● DATA LISTING

*** Block opens ***

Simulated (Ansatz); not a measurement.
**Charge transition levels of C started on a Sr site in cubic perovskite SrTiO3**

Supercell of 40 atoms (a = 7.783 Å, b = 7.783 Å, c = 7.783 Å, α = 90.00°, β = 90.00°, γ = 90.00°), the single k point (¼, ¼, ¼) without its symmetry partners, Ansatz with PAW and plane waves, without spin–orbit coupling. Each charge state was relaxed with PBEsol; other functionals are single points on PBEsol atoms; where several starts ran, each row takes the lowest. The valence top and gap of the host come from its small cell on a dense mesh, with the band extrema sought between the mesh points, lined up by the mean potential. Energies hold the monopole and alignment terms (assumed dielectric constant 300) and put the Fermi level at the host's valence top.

*** Block closes ***

● WORK TASK
A word-for-word copy of all the entries above is required.

● EXPECTED ANSWER
Simulated (Ansatz); not a measurement.
**Charge transition levels of C started on a Sr site in cubic perovskite SrTiO3**

Supercell of 40 atoms (a = 7.783 Å, b = 7.783 Å, c = 7.783 Å, α = 90.00°, β = 90.00°, γ = 90.00°), the single k point (¼, ¼, ¼) without its symmetry partners, Ansatz with PAW and plane waves, without spin–orbit coupling. Each charge state was relaxed with PBEsol; other functionals are single points on PBEsol atoms; where several starts ran, each row takes the lowest. The valence top and gap of the host come from its small cell on a dense mesh, with the band extrema sought between the mesh points, lined up by the mean potential. Energies hold the monopole and alignment terms (assumed dielectric constant 300) and put the Fermi level at the host's valence top.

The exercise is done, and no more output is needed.